**Material supplied**:
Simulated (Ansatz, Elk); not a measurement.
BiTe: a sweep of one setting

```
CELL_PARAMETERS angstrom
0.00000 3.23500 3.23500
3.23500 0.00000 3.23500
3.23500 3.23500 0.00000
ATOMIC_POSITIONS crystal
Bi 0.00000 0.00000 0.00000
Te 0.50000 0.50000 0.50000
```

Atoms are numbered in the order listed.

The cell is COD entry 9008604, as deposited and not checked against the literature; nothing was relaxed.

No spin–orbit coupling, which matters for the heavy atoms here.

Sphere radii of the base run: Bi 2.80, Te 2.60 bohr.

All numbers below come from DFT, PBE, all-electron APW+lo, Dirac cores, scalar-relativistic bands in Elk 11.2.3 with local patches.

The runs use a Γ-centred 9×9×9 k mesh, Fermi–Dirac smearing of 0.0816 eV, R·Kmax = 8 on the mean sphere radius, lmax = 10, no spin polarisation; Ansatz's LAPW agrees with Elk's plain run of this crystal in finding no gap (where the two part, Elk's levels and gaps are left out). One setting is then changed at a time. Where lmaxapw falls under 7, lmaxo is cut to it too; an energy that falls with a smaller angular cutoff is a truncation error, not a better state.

**Brief**: From the records above, retype only the lines starting at the line that contains "BiTe: a sweep of one setting" and ending at the line that contains "The cell is", both included.

**Answer area**:
BiTe: a sweep of one setting

```
CELL_PARAMETERS angstrom
0.00000 3.23500 3.23500
3.23500 0.00000 3.23500
3.23500 3.23500 0.00000
ATOMIC_POSITIONS crystal
Bi 0.00000 0.00000 0.00000
Te 0.50000 0.50000 0.50000
```

Atoms are numbered in the order listed.

The cell is COD entry 9008604, as deposited and not checked against the literature; nothing was relaxed.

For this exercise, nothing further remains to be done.